Listed records section start

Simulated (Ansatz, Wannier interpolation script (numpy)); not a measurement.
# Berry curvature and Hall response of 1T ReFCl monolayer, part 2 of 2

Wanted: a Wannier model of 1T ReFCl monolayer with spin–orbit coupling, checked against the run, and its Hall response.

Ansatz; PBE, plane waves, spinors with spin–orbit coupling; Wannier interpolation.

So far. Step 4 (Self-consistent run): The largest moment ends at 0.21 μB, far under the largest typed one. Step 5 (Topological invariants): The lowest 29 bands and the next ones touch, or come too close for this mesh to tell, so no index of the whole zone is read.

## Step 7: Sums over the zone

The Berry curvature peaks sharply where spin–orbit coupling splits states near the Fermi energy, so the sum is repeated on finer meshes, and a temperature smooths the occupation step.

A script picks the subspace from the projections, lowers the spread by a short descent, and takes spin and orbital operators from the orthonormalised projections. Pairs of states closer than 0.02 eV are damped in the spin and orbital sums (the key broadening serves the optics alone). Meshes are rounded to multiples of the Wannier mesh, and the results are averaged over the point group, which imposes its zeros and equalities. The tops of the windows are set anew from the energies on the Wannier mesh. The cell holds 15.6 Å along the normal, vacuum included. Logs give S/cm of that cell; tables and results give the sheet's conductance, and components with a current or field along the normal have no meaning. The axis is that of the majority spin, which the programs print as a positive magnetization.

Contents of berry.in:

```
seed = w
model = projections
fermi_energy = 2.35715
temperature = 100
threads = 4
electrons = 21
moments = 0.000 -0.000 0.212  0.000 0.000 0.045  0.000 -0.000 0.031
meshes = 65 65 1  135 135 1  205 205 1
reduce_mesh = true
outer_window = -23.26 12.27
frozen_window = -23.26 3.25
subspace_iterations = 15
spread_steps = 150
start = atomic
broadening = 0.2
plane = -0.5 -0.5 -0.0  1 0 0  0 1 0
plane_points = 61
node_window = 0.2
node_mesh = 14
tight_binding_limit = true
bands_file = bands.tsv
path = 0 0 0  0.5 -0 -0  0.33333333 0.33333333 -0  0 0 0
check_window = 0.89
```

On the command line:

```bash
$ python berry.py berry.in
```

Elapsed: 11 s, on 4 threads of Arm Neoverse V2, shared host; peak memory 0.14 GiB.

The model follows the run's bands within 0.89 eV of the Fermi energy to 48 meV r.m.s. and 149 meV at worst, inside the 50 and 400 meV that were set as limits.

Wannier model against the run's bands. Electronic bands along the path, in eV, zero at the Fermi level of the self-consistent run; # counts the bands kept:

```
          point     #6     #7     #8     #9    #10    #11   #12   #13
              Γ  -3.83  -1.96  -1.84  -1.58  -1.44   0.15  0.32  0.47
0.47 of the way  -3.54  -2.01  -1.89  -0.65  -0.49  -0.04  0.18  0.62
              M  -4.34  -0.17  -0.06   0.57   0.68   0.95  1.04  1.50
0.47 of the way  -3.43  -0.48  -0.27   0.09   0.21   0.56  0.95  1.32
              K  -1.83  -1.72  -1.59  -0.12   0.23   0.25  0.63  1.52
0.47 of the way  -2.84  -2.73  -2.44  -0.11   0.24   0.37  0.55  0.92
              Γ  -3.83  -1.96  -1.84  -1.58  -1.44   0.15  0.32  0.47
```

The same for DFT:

Listed records section end

Work task: In the entries above, please find the line with "## Step 7: Sums over the zone" and the line with "The Berry curvature", then write out exactly those two lines and every line between them, and nothing more.

Problem solution:
## Step 7: Sums over the zone

The Berry curvature peaks sharply where spin–orbit coupling splits states near the Fermi energy, so the sum is repeated on finer meshes, and a temperature smooths the occupation step.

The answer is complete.